Output exactly the first line of the listing and each line after it, through the line that contains "Quantum ESPRESSO 7.5;"; add nothing else.

= Beginning of Section =

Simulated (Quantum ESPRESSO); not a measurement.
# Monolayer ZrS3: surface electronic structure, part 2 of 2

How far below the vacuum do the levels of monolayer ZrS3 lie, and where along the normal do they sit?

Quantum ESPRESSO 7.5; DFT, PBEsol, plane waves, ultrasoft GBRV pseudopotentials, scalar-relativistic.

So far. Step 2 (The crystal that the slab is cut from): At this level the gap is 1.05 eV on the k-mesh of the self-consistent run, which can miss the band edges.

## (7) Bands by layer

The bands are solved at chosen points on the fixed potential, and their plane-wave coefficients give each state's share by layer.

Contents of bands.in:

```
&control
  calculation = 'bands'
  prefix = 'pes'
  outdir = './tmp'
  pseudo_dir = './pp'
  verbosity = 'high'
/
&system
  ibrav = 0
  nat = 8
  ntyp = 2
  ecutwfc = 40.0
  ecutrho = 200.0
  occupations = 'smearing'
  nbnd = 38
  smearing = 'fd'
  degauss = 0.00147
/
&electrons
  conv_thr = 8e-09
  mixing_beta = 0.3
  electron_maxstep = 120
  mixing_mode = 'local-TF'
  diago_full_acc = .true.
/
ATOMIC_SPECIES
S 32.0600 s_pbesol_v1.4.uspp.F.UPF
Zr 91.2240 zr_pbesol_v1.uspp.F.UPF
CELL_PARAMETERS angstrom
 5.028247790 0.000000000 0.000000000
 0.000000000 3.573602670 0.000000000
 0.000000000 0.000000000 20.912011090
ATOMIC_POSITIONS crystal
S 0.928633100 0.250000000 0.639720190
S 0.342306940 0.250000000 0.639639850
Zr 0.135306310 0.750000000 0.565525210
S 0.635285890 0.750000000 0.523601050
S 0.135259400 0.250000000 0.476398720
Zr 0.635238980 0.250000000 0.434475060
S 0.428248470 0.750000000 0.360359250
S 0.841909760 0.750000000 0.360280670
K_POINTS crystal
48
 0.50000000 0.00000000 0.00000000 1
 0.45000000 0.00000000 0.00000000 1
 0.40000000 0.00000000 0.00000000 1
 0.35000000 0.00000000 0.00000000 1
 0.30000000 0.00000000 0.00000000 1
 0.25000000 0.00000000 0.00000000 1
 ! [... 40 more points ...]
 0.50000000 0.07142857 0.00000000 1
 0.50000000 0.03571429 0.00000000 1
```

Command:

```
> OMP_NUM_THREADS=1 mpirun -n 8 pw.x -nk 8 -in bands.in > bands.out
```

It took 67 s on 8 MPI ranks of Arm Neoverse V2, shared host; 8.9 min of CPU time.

= End of Section =

(ANSWER SPACE)
Simulated (Quantum ESPRESSO); not a measurement.
# Monolayer ZrS3: surface electronic structure, part 2 of 2

How far below the vacuum do the levels of monolayer ZrS3 lie, and where along the normal do they sit?

Quantum ESPRESSO 7.5; DFT, PBEsol, plane waves, ultrasoft GBRV pseudopotentials, scalar-relativistic.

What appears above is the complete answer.